· · · ·

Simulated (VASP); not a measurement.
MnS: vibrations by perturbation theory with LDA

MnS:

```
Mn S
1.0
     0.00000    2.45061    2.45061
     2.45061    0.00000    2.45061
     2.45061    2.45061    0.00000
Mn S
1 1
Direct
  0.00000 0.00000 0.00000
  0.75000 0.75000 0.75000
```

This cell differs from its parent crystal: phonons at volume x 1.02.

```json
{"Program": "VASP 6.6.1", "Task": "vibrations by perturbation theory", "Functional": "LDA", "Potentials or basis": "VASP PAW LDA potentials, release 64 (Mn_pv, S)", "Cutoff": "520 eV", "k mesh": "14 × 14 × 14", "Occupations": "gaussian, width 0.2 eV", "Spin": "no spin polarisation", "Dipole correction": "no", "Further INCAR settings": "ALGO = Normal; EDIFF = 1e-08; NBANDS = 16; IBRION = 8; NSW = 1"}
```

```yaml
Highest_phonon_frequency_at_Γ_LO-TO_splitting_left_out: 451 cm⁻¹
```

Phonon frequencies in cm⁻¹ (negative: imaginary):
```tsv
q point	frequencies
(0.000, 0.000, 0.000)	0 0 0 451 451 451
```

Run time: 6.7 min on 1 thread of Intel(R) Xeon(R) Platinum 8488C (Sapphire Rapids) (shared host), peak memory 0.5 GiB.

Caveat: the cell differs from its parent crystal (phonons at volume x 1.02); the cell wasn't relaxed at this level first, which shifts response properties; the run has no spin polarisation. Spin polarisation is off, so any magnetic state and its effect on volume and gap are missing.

· · · ·

• _Assignment_
Taking the records from the top, repeat each line exactly until you have repeated the line that contains "Run time: 6.7".

• _Response_
Simulated (VASP); not a measurement.
MnS: vibrations by perturbation theory with LDA

MnS:

```
Mn S
1.0
     0.00000    2.45061    2.45061
     2.45061    0.00000    2.45061
     2.45061    2.45061    0.00000
Mn S
1 1
Direct
  0.00000 0.00000 0.00000
  0.75000 0.75000 0.75000
```

This cell differs from its parent crystal: phonons at volume x 1.02.

```json
{"Program": "VASP 6.6.1", "Task": "vibrations by perturbation theory", "Functional": "LDA", "Potentials or basis": "VASP PAW LDA potentials, release 64 (Mn_pv, S)", "Cutoff": "520 eV", "k mesh": "14 × 14 × 14", "Occupations": "gaussian, width 0.2 eV", "Spin": "no spin polarisation", "Dipole correction": "no", "Further INCAR settings": "ALGO = Normal; EDIFF = 1e-08; NBANDS = 16; IBRION = 8; NSW = 1"}
```

```yaml
Highest_phonon_frequency_at_Γ_LO-TO_splitting_left_out: 451 cm⁻¹
```

Phonon frequencies in cm⁻¹ (negative: imaginary):
```tsv
q point	frequencies
(0.000, 0.000, 0.000)	0 0 0 451 451 451
```

Run time: 6.7 min on 1 thread of Intel(R) Xeon(R) Platinum 8488C (Sapphire Rapids) (shared host), peak memory 0.5 GiB.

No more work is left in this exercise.